◆ ◆ ◆ ◆ ◆ ◆ ◆

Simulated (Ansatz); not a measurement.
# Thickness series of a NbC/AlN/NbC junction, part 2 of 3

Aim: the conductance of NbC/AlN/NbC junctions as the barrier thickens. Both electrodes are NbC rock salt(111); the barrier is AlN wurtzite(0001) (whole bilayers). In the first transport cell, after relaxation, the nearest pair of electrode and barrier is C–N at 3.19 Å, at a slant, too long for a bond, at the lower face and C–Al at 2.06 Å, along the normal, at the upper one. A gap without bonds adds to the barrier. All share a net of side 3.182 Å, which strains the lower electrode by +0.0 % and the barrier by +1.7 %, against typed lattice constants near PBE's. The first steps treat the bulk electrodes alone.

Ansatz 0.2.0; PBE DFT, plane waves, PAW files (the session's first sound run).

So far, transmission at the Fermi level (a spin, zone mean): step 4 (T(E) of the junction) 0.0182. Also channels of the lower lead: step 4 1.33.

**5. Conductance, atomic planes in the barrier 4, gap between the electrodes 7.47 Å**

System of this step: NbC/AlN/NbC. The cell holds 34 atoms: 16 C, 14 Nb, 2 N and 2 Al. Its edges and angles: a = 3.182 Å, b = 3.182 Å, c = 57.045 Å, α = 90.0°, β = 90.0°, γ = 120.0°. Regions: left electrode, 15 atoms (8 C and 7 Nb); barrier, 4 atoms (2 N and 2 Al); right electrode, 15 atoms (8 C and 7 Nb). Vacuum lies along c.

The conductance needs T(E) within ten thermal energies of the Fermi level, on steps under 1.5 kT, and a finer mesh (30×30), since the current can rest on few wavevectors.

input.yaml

◆ ◆ ◆ ◆ ◆ ◆ ◆

Assigned task: Once you reach the line containing "electrodes 7.47 Å**", include it and stop; until then, reproduce each line of the listing from its start exactly.

Written reply:
Simulated (Ansatz); not a measurement.
# Thickness series of a NbC/AlN/NbC junction, part 2 of 3

Aim: the conductance of NbC/AlN/NbC junctions as the barrier thickens. Both electrodes are NbC rock salt(111); the barrier is AlN wurtzite(0001) (whole bilayers). In the first transport cell, after relaxation, the nearest pair of electrode and barrier is C–N at 3.19 Å, at a slant, too long for a bond, at the lower face and C–Al at 2.06 Å, along the normal, at the upper one. A gap without bonds adds to the barrier. All share a net of side 3.182 Å, which strains the lower electrode by +0.0 % and the barrier by +1.7 %, against typed lattice constants near PBE's. The first steps treat the bulk electrodes alone.

Ansatz 0.2.0; PBE DFT, plane waves, PAW files (the session's first sound run).

So far, transmission at the Fermi level (a spin, zone mean): step 4 (T(E) of the junction) 0.0182. Also channels of the lower lead: step 4 1.33.

**5. Conductance, atomic planes in the barrier 4, gap between the electrodes 7.47 Å**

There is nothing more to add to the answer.